### RECORD SET ###

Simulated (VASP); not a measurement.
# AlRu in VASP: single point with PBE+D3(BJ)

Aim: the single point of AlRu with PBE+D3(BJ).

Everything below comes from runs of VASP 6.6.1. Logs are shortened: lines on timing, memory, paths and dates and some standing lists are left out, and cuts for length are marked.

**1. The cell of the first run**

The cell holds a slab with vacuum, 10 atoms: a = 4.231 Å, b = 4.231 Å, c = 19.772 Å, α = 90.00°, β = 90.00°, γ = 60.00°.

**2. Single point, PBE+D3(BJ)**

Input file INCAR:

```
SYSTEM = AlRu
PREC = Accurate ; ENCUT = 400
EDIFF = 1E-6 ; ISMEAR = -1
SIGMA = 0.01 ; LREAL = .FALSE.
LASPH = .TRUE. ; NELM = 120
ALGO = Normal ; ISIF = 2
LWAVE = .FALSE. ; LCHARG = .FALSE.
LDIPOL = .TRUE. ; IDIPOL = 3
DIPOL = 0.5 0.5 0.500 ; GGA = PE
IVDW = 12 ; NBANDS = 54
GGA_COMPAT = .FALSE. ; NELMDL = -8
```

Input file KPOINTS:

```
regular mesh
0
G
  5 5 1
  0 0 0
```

###

ASSIGNED TASK:
Your task is to retype the records above exactly.

RESULT:
Simulated (VASP); not a measurement.
# AlRu in VASP: single point with PBE+D3(BJ)

Aim: the single point of AlRu with PBE+D3(BJ).

Everything below comes from runs of VASP 6.6.1. Logs are shortened: lines on timing, memory, paths and dates and some standing lists are left out, and cuts for length are marked.

**1. The cell of the first run**

The cell holds a slab with vacuum, 10 atoms: a = 4.231 Å, b = 4.231 Å, c = 19.772 Å, α = 90.00°, β = 90.00°, γ = 60.00°.

**2. Single point, PBE+D3(BJ)**

Input file INCAR:

```
SYSTEM = AlRu
PREC = Accurate ; ENCUT = 400
EDIFF = 1E-6 ; ISMEAR = -1
SIGMA = 0.01 ; LREAL = .FALSE.
LASPH = .TRUE. ; NELM = 120
ALGO = Normal ; ISIF = 2
LWAVE = .FALSE. ; LCHARG = .FALSE.
LDIPOL = .TRUE. ; IDIPOL = 3
DIPOL = 0.5 0.5 0.500 ; GGA = PE
IVDW = 12 ; NBANDS = 54
GGA_COMPAT = .FALSE. ; NELMDL = -8
```

Input file KPOINTS:

```
regular mesh
0
G
  5 5 1
  0 0 0
```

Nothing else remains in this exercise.